SUPPLIED INFORMATION:
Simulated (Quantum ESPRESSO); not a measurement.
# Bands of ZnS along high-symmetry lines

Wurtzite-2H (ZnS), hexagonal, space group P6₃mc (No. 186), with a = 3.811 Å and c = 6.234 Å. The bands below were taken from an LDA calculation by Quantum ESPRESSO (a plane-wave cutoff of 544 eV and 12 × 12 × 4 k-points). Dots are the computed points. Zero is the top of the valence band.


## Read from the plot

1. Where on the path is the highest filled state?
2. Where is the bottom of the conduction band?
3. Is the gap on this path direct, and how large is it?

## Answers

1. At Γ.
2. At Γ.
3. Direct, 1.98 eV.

BRIEF:
Extract all the entries word for word.

REPLY:
Simulated (Quantum ESPRESSO); not a measurement.
# Bands of ZnS along high-symmetry lines

Wurtzite-2H (ZnS), hexagonal, space group P6₃mc (No. 186), with a = 3.811 Å and c = 6.234 Å. The bands below were taken from an LDA calculation by Quantum ESPRESSO (a plane-wave cutoff of 544 eV and 12 × 12 × 4 k-points). Dots are the computed points. Zero is the top of the valence band.


## Read from the plot

1. Where on the path is the highest filled state?
2. Where is the bottom of the conduction band?
3. Is the gap on this path direct, and how large is it?

## Answers

1. At Γ.
2. At Γ.
3. Direct, 1.98 eV.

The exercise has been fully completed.